- [Work order]: Locate the line bearing "Ansatz 0.2.0; DFT" in the material below, then reproduce it and each following line up to and including the line bearing "The relaxed structure".

::::::::::

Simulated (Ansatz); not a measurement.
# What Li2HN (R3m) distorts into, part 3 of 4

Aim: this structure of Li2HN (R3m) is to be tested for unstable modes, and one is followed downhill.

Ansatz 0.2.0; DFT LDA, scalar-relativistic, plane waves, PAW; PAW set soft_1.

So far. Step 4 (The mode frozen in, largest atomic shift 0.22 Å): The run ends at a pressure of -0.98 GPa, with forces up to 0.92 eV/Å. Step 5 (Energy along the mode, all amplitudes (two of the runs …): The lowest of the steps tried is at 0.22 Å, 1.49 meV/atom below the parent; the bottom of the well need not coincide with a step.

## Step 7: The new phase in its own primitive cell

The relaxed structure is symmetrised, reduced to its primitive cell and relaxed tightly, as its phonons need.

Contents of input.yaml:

::::::::::

- [Answer space]:
Ansatz 0.2.0; DFT LDA, scalar-relativistic, plane waves, PAW; PAW set soft_1.

So far. Step 4 (The mode frozen in, largest atomic shift 0.22 Å): The run ends at a pressure of -0.98 GPa, with forces up to 0.92 eV/Å. Step 5 (Energy along the mode, all amplitudes (two of the runs …): The lowest of the steps tried is at 0.22 Å, 1.49 meV/atom below the parent; the bottom of the well need not coincide with a step.

## Step 7: The new phase in its own primitive cell

The relaxed structure is symmetrised, reduced to its primitive cell and relaxed tightly, as its phonons need.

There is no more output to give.